● **Work instruction**:
From the first line of the records down to the one that holds "Potentials or basis: VASP", transcribe each line exactly and add nothing.

——
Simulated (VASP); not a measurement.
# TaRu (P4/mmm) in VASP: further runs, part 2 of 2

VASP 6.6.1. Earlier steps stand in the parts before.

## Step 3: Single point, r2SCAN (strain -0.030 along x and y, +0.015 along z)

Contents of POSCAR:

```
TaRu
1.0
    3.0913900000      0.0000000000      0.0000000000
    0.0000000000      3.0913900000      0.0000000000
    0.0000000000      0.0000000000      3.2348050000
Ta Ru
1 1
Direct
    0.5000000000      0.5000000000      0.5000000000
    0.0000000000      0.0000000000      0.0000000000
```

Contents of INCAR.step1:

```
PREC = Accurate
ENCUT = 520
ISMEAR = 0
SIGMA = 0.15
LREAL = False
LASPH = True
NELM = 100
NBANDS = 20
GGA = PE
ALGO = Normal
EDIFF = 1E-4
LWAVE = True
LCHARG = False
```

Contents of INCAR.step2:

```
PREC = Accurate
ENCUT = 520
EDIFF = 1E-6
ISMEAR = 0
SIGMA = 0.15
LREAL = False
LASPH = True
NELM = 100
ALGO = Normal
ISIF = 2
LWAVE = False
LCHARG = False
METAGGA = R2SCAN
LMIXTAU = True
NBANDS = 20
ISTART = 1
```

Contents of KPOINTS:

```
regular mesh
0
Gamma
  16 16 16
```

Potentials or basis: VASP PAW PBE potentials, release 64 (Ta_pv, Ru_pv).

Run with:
——

● **Problem solution**:
Simulated (VASP); not a measurement.
# TaRu (P4/mmm) in VASP: further runs, part 2 of 2

VASP 6.6.1. Earlier steps stand in the parts before.

## Step 3: Single point, r2SCAN (strain -0.030 along x and y, +0.015 along z)

Contents of POSCAR:

```
TaRu
1.0
    3.0913900000      0.0000000000      0.0000000000
    0.0000000000      3.0913900000      0.0000000000
    0.0000000000      0.0000000000      3.2348050000
Ta Ru
1 1
Direct
    0.5000000000      0.5000000000      0.5000000000
    0.0000000000      0.0000000000      0.0000000000
```

Contents of INCAR.step1:

```
PREC = Accurate
ENCUT = 520
ISMEAR = 0
SIGMA = 0.15
LREAL = False
LASPH = True
NELM = 100
NBANDS = 20
GGA = PE
ALGO = Normal
EDIFF = 1E-4
LWAVE = True
LCHARG = False
```

Contents of INCAR.step2:

```
PREC = Accurate
ENCUT = 520
EDIFF = 1E-6
ISMEAR = 0
SIGMA = 0.15
LREAL = False
LASPH = True
NELM = 100
ALGO = Normal
ISIF = 2
LWAVE = False
LCHARG = False
METAGGA = R2SCAN
LMIXTAU = True
NBANDS = 20
ISTART = 1
```

Contents of KPOINTS:

```
regular mesh
0
Gamma
  16 16 16
```

Potentials or basis: VASP PAW PBE potentials, release 64 (Ta_pv, Ru_pv).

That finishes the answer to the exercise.